··· INFORMATION SUPPLIED
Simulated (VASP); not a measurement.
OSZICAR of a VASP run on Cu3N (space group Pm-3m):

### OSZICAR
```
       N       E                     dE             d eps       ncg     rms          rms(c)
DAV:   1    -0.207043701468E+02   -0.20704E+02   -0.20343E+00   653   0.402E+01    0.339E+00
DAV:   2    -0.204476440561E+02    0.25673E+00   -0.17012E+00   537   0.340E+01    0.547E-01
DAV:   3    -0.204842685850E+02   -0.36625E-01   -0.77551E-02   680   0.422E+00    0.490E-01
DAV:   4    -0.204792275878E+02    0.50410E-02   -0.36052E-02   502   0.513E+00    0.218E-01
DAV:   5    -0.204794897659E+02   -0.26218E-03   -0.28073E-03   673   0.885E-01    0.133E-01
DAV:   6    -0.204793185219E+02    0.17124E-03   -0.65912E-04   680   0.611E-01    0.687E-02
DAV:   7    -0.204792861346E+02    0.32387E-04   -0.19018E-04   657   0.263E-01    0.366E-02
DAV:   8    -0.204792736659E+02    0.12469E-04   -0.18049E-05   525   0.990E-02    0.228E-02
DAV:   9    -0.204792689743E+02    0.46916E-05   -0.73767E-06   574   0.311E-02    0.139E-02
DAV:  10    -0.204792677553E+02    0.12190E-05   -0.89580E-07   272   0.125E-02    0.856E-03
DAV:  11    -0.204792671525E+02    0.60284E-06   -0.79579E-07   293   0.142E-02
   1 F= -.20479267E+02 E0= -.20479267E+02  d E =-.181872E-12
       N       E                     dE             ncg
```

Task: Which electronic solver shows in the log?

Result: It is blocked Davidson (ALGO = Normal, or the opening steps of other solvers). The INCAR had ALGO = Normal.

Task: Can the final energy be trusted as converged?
······

▶ [ASSIGNED TASK]: Write out, from the lines above, only those from the line with "OSZICAR of a" to the line with "Result: It is", exactly as given, including the first and the last.

▶ [EXERCISE RESULT]:
OSZICAR of a VASP run on Cu3N (space group Pm-3m):

### OSZICAR
```
       N       E                     dE             d eps       ncg     rms          rms(c)
DAV:   1    -0.207043701468E+02   -0.20704E+02   -0.20343E+00   653   0.402E+01    0.339E+00
DAV:   2    -0.204476440561E+02    0.25673E+00   -0.17012E+00   537   0.340E+01    0.547E-01
DAV:   3    -0.204842685850E+02   -0.36625E-01   -0.77551E-02   680   0.422E+00    0.490E-01
DAV:   4    -0.204792275878E+02    0.50410E-02   -0.36052E-02   502   0.513E+00    0.218E-01
DAV:   5    -0.204794897659E+02   -0.26218E-03   -0.28073E-03   673   0.885E-01    0.133E-01
DAV:   6    -0.204793185219E+02    0.17124E-03   -0.65912E-04   680   0.611E-01    0.687E-02
DAV:   7    -0.204792861346E+02    0.32387E-04   -0.19018E-04   657   0.263E-01    0.366E-02
DAV:   8    -0.204792736659E+02    0.12469E-04   -0.18049E-05   525   0.990E-02    0.228E-02
DAV:   9    -0.204792689743E+02    0.46916E-05   -0.73767E-06   574   0.311E-02    0.139E-02
DAV:  10    -0.204792677553E+02    0.12190E-05   -0.89580E-07   272   0.125E-02    0.856E-03
DAV:  11    -0.204792671525E+02    0.60284E-06   -0.79579E-07   293   0.142E-02
   1 F= -.20479267E+02 E0= -.20479267E+02  d E =-.181872E-12
       N       E                     dE             ncg
```

Task: Which electronic solver shows in the log?

Result: It is blocked Davidson (ALGO = Normal, or the opening steps of other solvers). The INCAR had ALGO = Normal.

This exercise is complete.